Provided data =>
_ _ _ _ _ _ _

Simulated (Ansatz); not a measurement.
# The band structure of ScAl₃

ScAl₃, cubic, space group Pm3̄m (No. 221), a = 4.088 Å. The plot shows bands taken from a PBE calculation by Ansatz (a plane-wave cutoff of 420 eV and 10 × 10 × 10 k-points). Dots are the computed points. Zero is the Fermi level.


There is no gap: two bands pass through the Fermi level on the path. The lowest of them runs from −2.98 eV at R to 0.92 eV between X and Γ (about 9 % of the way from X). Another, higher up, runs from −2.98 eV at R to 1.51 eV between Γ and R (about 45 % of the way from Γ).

_ _ _ _ _ _ _

Every record above is to be copied out exactly.

Exercise answer =>
Simulated (Ansatz); not a measurement.
# The band structure of ScAl₃

ScAl₃, cubic, space group Pm3̄m (No. 221), a = 4.088 Å. The plot shows bands taken from a PBE calculation by Ansatz (a plane-wave cutoff of 420 eV and 10 × 10 × 10 k-points). Dots are the computed points. Zero is the Fermi level.


There is no gap: two bands pass through the Fermi level on the path. The lowest of them runs from −2.98 eV at R to 0.92 eV between X and Γ (about 9 % of the way from X). Another, higher up, runs from −2.98 eV at R to 1.51 eV between Γ and R (about 45 % of the way from Γ).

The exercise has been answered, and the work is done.